*Action item*: Output the listing exactly, leaving out no line.

=== Begin Enclosure ===

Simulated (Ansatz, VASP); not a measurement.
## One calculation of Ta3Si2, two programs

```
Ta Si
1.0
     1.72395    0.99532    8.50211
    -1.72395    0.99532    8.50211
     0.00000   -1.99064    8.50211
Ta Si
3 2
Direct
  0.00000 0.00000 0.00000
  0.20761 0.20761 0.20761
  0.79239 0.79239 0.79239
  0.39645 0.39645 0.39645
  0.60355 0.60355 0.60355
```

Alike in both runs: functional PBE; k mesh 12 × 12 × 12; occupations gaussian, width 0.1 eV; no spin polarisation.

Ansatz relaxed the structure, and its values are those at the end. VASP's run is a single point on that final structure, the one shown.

=== End Enclosure ===

*Your response*:
Simulated (Ansatz, VASP); not a measurement.
## One calculation of Ta3Si2, two programs

```
Ta Si
1.0
     1.72395    0.99532    8.50211
    -1.72395    0.99532    8.50211
     0.00000   -1.99064    8.50211
Ta Si
3 2
Direct
  0.00000 0.00000 0.00000
  0.20761 0.20761 0.20761
  0.79239 0.79239 0.79239
  0.39645 0.39645 0.39645
  0.60355 0.60355 0.60355
```

Alike in both runs: functional PBE; k mesh 12 × 12 × 12; occupations gaussian, width 0.1 eV; no spin polarisation.

Ansatz relaxed the structure, and its values are those at the end. VASP's run is a single point on that final structure, the one shown.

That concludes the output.